*Brief*
Between the line containing "10.664 | 23.88 |" and the line containing "This is a known" lies a run of lines; give that run again exactly, with both of those lines, and nothing else from the entries below.

*The data*
┏━━
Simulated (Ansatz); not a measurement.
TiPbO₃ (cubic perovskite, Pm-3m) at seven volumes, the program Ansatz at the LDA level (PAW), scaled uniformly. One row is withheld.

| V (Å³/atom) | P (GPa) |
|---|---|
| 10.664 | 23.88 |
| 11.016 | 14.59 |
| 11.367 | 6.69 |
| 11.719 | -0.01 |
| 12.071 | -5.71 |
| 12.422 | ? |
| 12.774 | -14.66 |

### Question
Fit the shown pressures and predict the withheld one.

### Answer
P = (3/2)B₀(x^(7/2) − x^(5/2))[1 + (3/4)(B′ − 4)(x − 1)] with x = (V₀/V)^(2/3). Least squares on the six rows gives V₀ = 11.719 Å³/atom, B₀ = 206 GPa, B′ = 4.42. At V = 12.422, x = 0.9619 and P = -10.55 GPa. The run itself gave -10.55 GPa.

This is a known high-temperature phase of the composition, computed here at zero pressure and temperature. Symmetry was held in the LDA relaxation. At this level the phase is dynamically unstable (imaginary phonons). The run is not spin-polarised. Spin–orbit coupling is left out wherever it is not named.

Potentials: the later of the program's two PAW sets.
┗━━

*Expected answer*
| 10.664 | 23.88 |
| 11.016 | 14.59 |
| 11.367 | 6.69 |
| 11.719 | -0.01 |
| 12.071 | -5.71 |
| 12.422 | ? |
| 12.774 | -14.66 |

### Question
Fit the shown pressures and predict the withheld one.

### Answer
P = (3/2)B₀(x^(7/2) − x^(5/2))[1 + (3/4)(B′ − 4)(x − 1)] with x = (V₀/V)^(2/3). Least squares on the six rows gives V₀ = 11.719 Å³/atom, B₀ = 206 GPa, B′ = 4.42. At V = 12.422, x = 0.9619 and P = -10.55 GPa. The run itself gave -10.55 GPa.

This is a known high-temperature phase of the composition, computed here at zero pressure and temperature. Symmetry was held in the LDA relaxation. At this level the phase is dynamically unstable (imaginary phonons). The run is not spin-polarised. Spin–orbit coupling is left out wherever it is not named.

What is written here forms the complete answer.